# # # # #

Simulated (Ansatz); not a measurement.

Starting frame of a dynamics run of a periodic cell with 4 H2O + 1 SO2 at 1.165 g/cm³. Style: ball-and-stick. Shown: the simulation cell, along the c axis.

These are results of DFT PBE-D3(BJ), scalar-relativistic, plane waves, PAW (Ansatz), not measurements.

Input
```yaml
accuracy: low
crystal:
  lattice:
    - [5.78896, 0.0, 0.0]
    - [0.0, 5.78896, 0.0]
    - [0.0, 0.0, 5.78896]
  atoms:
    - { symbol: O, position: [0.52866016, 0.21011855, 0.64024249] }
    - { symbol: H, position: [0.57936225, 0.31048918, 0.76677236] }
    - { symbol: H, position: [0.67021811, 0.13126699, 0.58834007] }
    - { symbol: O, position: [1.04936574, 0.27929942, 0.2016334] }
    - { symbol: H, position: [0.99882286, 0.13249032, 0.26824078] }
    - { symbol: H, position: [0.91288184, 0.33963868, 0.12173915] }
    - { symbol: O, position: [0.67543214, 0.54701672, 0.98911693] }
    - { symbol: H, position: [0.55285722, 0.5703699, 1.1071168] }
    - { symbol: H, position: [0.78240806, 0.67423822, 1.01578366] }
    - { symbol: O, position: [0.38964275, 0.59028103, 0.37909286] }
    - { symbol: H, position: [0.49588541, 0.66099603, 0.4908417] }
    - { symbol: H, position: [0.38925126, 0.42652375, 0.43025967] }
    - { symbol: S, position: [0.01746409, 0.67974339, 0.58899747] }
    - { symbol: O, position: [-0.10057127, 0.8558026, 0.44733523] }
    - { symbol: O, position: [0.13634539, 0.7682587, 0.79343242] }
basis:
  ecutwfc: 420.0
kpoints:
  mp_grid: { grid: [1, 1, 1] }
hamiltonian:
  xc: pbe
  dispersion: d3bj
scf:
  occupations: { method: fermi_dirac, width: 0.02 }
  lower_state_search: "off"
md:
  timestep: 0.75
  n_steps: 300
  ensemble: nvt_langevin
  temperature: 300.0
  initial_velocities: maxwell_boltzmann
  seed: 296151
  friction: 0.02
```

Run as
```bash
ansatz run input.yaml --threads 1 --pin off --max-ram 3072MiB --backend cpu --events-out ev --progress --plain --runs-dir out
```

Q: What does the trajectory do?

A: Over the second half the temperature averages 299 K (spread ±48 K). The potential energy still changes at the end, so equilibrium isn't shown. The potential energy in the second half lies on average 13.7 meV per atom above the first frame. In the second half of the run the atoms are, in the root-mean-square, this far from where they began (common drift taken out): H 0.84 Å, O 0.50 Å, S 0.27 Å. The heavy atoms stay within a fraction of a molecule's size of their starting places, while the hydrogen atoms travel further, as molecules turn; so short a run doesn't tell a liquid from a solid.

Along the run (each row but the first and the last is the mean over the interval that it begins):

# # # # #

# Work request
Go through the listing above and write out exactly the lines starting with the one holding "These are results" and running through the one holding "Q: What does the trajectory do?", ends included, and no others.

# Written answer
These are results of DFT PBE-D3(BJ), scalar-relativistic, plane waves, PAW (Ansatz), not measurements.

Input
```yaml
accuracy: low
crystal:
  lattice:
    - [5.78896, 0.0, 0.0]
    - [0.0, 5.78896, 0.0]
    - [0.0, 0.0, 5.78896]
  atoms:
    - { symbol: O, position: [0.52866016, 0.21011855, 0.64024249] }
    - { symbol: H, position: [0.57936225, 0.31048918, 0.76677236] }
    - { symbol: H, position: [0.67021811, 0.13126699, 0.58834007] }
    - { symbol: O, position: [1.04936574, 0.27929942, 0.2016334] }
    - { symbol: H, position: [0.99882286, 0.13249032, 0.26824078] }
    - { symbol: H, position: [0.91288184, 0.33963868, 0.12173915] }
    - { symbol: O, position: [0.67543214, 0.54701672, 0.98911693] }
    - { symbol: H, position: [0.55285722, 0.5703699, 1.1071168] }
    - { symbol: H, position: [0.78240806, 0.67423822, 1.01578366] }
    - { symbol: O, position: [0.38964275, 0.59028103, 0.37909286] }
    - { symbol: H, position: [0.49588541, 0.66099603, 0.4908417] }
    - { symbol: H, position: [0.38925126, 0.42652375, 0.43025967] }
    - { symbol: S, position: [0.01746409, 0.67974339, 0.58899747] }
    - { symbol: O, position: [-0.10057127, 0.8558026, 0.44733523] }
    - { symbol: O, position: [0.13634539, 0.7682587, 0.79343242] }
basis:
  ecutwfc: 420.0
kpoints:
  mp_grid: { grid: [1, 1, 1] }
hamiltonian:
  xc: pbe
  dispersion: d3bj
scf:
  occupations: { method: fermi_dirac, width: 0.02 }
  lower_state_search: "off"
md:
  timestep: 0.75
  n_steps: 300
  ensemble: nvt_langevin
  temperature: 300.0
  initial_velocities: maxwell_boltzmann
  seed: 296151
  friction: 0.02
```

Run as
```bash
ansatz run input.yaml --threads 1 --pin off --max-ram 3072MiB --backend cpu --events-out ev --progress --plain --runs-dir out
```

Q: What does the trajectory do?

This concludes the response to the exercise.